### ASSIGNED TASK
Nothing outside the stretch is wanted. Repeat exactly the lines of the listing below from the one that contains "Question: In it" through the one that contains "Answer: 164 meV/cell.", both ends included.

### DATA EXTRACT
^^^^^^^^

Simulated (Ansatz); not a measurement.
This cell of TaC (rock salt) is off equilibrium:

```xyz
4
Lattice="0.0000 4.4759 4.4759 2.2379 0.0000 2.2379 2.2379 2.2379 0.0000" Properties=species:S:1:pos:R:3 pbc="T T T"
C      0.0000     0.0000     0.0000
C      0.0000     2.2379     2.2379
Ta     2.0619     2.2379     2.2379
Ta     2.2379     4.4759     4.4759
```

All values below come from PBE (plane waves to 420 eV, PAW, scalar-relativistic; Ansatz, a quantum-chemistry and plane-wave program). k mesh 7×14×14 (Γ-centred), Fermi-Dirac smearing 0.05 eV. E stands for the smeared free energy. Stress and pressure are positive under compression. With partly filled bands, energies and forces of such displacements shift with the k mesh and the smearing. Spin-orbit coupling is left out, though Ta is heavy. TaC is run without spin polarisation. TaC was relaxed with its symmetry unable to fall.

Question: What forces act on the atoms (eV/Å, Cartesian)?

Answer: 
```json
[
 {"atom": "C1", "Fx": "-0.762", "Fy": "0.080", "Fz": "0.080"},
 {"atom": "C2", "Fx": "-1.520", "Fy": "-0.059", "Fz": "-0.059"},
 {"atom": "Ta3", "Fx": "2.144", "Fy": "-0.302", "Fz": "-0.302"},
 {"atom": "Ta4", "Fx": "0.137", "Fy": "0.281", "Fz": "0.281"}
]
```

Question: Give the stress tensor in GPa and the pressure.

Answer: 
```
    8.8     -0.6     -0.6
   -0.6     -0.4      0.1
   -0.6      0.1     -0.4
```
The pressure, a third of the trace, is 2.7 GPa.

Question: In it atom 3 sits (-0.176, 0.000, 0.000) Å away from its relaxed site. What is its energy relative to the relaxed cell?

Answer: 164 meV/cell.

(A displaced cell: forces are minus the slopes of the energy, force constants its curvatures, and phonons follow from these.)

^^^^^^^^

### WRITTEN SOLUTION
Question: In it atom 3 sits (-0.176, 0.000, 0.000) Å away from its relaxed site. What is its energy relative to the relaxed cell?

Answer: 164 meV/cell.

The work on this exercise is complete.